Beginning with the first line, transcribe the entries below exactly through the line containing "The cell comes", inclusive.

[Start of section]

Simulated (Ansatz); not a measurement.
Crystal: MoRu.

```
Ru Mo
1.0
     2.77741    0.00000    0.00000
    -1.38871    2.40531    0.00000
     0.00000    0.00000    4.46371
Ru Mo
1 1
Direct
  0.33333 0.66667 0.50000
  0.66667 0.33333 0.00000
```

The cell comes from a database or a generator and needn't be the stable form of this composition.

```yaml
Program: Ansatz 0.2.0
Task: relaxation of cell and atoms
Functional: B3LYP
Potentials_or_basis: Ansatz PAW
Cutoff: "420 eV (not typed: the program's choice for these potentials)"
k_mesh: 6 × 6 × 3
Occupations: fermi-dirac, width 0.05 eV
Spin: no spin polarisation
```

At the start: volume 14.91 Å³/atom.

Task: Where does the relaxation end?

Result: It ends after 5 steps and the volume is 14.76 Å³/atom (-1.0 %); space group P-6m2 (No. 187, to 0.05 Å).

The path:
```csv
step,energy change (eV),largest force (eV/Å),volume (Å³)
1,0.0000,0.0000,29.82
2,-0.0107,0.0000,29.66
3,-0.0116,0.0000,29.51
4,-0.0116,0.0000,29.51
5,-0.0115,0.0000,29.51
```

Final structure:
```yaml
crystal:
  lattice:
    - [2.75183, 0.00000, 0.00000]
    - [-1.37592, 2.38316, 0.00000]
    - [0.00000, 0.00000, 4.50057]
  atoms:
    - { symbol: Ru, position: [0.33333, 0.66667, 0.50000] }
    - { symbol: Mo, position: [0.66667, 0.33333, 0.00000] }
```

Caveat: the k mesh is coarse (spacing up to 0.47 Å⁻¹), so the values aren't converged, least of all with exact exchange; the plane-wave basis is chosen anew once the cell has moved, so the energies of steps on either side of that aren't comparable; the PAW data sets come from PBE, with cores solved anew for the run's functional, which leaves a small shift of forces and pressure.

[End of section]

**Response area**
Simulated (Ansatz); not a measurement.
Crystal: MoRu.

```
Ru Mo
1.0
     2.77741    0.00000    0.00000
    -1.38871    2.40531    0.00000
     0.00000    0.00000    4.46371
Ru Mo
1 1
Direct
  0.33333 0.66667 0.50000
  0.66667 0.33333 0.00000
```

The cell comes from a database or a generator and needn't be the stable form of this composition.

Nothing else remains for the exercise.